- Work order: Print out each record, keeping it identical to the original.

Extracted records Block Start

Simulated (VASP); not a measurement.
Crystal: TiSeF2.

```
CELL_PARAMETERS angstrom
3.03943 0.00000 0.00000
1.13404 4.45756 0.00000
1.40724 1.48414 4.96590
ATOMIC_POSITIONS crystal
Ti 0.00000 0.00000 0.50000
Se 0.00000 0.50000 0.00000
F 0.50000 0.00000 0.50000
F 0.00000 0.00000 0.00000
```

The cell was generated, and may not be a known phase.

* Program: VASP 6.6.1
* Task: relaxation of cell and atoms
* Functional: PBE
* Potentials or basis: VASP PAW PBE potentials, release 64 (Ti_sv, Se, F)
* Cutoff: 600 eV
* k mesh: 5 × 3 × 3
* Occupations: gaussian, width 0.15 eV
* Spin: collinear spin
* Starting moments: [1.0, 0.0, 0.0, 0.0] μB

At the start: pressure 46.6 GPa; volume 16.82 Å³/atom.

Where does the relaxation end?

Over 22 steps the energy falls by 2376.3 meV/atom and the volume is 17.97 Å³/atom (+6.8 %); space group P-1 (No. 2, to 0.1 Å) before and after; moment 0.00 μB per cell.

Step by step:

Extracted records Block End

- Reply:
Simulated (VASP); not a measurement.
Crystal: TiSeF2.

```
CELL_PARAMETERS angstrom
3.03943 0.00000 0.00000
1.13404 4.45756 0.00000
1.40724 1.48414 4.96590
ATOMIC_POSITIONS crystal
Ti 0.00000 0.00000 0.50000
Se 0.00000 0.50000 0.00000
F 0.50000 0.00000 0.50000
F 0.00000 0.00000 0.00000
```

The cell was generated, and may not be a known phase.

* Program: VASP 6.6.1
* Task: relaxation of cell and atoms
* Functional: PBE
* Potentials or basis: VASP PAW PBE potentials, release 64 (Ti_sv, Se, F)
* Cutoff: 600 eV
* k mesh: 5 × 3 × 3
* Occupations: gaussian, width 0.15 eV
* Spin: collinear spin
* Starting moments: [1.0, 0.0, 0.0, 0.0] μB

At the start: pressure 46.6 GPa; volume 16.82 Å³/atom.

Where does the relaxation end?

Over 22 steps the energy falls by 2376.3 meV/atom and the volume is 17.97 Å³/atom (+6.8 %); space group P-1 (No. 2, to 0.1 Å) before and after; moment 0.00 μB per cell.

Step by step:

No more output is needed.